▶ **Work item**:
Reproduce the whole listing, character for character.

▶ **Supplied material**:
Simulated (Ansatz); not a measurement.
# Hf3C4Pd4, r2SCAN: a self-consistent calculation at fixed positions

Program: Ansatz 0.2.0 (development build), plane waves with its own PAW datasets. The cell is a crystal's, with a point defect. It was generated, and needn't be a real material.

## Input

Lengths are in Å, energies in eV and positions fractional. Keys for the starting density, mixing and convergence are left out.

▶ **Task result**:
Simulated (Ansatz); not a measurement.
# Hf3C4Pd4, r2SCAN: a self-consistent calculation at fixed positions

Program: Ansatz 0.2.0 (development build), plane waves with its own PAW datasets. The cell is a crystal's, with a point defect. It was generated, and needn't be a real material.

## Input

Lengths are in Å, energies in eV and positions fractional. Keys for the starting density, mixing and convergence are left out.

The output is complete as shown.